• WORK ORDER: Write out, from the entries below, exactly the lines that run between the lines holding "Band gap: zero" and "gap stays zero.", inclusive, and stop there.

*** MATERIAL PROVIDED ***

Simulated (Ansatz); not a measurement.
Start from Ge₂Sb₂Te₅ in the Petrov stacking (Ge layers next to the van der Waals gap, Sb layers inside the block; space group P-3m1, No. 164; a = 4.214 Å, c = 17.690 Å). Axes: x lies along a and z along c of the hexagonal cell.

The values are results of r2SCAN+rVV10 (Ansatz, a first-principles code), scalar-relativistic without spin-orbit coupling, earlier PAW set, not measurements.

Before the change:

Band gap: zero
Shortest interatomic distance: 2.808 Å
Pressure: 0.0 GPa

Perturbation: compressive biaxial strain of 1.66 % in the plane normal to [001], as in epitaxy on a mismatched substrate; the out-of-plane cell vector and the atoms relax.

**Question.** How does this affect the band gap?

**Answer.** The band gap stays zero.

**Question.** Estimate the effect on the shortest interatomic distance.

*** End of MATERIAL PROVIDED ***

• REPLY:
Band gap: zero
Shortest interatomic distance: 2.808 Å
Pressure: 0.0 GPa

Perturbation: compressive biaxial strain of 1.66 % in the plane normal to [001], as in epitaxy on a mismatched substrate; the out-of-plane cell vector and the atoms relax.

**Question.** How does this affect the band gap?

**Answer.** The band gap stays zero.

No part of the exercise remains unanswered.